**BRIEF**. Starting at the first line of the data below, write out each line exactly until you reach the line containing "at 11.30 eV).", and include that line too.

**RECORDED INFORMATION**.
════
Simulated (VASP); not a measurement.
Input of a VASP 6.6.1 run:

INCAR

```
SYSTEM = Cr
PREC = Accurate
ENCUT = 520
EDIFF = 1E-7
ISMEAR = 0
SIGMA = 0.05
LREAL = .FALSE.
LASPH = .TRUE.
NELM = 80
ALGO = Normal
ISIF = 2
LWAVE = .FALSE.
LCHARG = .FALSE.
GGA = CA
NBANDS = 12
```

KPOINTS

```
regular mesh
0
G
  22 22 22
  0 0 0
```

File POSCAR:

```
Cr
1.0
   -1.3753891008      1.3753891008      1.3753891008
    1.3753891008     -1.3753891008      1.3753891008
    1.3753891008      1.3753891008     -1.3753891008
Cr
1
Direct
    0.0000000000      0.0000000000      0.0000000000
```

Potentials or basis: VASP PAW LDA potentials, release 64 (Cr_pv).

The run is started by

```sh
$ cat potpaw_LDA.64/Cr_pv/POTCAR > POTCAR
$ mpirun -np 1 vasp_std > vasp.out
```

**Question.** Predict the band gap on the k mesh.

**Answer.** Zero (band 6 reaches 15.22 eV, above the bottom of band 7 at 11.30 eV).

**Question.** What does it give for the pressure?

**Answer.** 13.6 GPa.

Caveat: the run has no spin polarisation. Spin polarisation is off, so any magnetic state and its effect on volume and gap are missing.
════

**RESPONSE AREA**.
Simulated (VASP); not a measurement.
Input of a VASP 6.6.1 run:

INCAR

```
SYSTEM = Cr
PREC = Accurate
ENCUT = 520
EDIFF = 1E-7
ISMEAR = 0
SIGMA = 0.05
LREAL = .FALSE.
LASPH = .TRUE.
NELM = 80
ALGO = Normal
ISIF = 2
LWAVE = .FALSE.
LCHARG = .FALSE.
GGA = CA
NBANDS = 12
```

KPOINTS

```
regular mesh
0
G
  22 22 22
  0 0 0
```

File POSCAR:

```
Cr
1.0
   -1.3753891008      1.3753891008      1.3753891008
    1.3753891008     -1.3753891008      1.3753891008
    1.3753891008      1.3753891008     -1.3753891008
Cr
1
Direct
    0.0000000000      0.0000000000      0.0000000000
```

Potentials or basis: VASP PAW LDA potentials, release 64 (Cr_pv).

The run is started by

```sh
$ cat potpaw_LDA.64/Cr_pv/POTCAR > POTCAR
$ mpirun -np 1 vasp_std > vasp.out
```

**Question.** Predict the band gap on the k mesh.

**Answer.** Zero (band 6 reaches 15.22 eV, above the bottom of band 7 at 11.30 eV).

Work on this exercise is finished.